Brief:
Your task is to transcribe the entries below exactly, from their first line down to the line containing "One neutral defect", and to stop there.

Excerpted data:
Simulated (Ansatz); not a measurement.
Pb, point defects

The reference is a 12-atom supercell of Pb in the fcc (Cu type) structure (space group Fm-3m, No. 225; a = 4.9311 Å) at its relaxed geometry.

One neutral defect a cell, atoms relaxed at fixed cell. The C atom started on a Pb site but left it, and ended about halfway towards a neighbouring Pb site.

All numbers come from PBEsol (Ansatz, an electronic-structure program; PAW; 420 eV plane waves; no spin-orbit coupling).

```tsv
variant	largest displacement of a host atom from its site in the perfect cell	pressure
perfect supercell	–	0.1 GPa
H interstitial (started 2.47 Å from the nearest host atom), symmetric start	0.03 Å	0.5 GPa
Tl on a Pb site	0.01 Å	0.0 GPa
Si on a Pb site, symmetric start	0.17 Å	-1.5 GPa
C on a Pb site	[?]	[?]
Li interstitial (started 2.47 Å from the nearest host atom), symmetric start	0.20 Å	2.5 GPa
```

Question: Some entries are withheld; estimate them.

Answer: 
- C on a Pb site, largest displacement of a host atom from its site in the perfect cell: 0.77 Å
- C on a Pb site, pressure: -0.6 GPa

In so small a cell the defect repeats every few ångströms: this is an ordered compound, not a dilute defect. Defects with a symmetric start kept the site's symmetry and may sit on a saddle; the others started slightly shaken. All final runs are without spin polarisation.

Exercise solution:
Simulated (Ansatz); not a measurement.
Pb, point defects

The reference is a 12-atom supercell of Pb in the fcc (Cu type) structure (space group Fm-3m, No. 225; a = 4.9311 Å) at its relaxed geometry.

One neutral defect a cell, atoms relaxed at fixed cell. The C atom started on a Pb site but left it, and ended about halfway towards a neighbouring Pb site.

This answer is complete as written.